**Work order:** The data below should be copied over with complete accuracy.

** Data section follows **

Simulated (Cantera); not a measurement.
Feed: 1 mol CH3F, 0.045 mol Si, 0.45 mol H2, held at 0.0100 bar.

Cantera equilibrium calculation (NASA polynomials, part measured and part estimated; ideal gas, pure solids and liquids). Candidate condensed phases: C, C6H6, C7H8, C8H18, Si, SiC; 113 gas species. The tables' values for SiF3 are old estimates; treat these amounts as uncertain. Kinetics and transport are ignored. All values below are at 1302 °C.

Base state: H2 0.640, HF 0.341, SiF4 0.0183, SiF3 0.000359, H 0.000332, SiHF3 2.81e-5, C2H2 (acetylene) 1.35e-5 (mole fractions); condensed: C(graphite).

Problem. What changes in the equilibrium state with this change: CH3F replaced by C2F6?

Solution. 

** End of Data section **

**Answer section:**
Simulated (Cantera); not a measurement.
Feed: 1 mol CH3F, 0.045 mol Si, 0.45 mol H2, held at 0.0100 bar.

Cantera equilibrium calculation (NASA polynomials, part measured and part estimated; ideal gas, pure solids and liquids). Candidate condensed phases: C, C6H6, C7H8, C8H18, Si, SiC; 113 gas species. The tables' values for SiF3 are old estimates; treat these amounts as uncertain. Kinetics and transport are ignored. All values below are at 1302 °C.

Base state: H2 0.640, HF 0.341, SiF4 0.0183, SiF3 0.000359, H 0.000332, SiHF3 2.81e-5, C2H2 (acetylene) 1.35e-5 (mole fractions); condensed: C(graphite).

Problem. What changes in the equilibrium state with this change: CH3F replaced by C2F6?

Solution. 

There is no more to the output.